Start of Block

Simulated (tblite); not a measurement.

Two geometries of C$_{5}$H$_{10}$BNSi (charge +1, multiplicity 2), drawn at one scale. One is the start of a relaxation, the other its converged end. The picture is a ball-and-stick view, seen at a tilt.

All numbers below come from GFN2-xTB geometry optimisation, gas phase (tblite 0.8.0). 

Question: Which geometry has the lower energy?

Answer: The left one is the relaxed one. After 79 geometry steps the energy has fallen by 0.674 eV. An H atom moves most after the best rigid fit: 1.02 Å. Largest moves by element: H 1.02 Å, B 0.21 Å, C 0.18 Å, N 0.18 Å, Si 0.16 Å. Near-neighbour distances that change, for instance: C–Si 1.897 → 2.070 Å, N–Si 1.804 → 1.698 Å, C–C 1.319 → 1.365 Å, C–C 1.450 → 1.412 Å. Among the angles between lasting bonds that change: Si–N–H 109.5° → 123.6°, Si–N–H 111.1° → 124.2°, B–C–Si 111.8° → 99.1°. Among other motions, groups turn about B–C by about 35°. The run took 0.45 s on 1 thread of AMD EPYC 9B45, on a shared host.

End of Block

__Assigned task__:
Using the data above, reproduce exactly the lines between those holding "All numbers below" and "Question: Which geometry", inclusive, and no others.

__Response area__:
All numbers below come from GFN2-xTB geometry optimisation, gas phase (tblite 0.8.0). 

Question: Which geometry has the lower energy?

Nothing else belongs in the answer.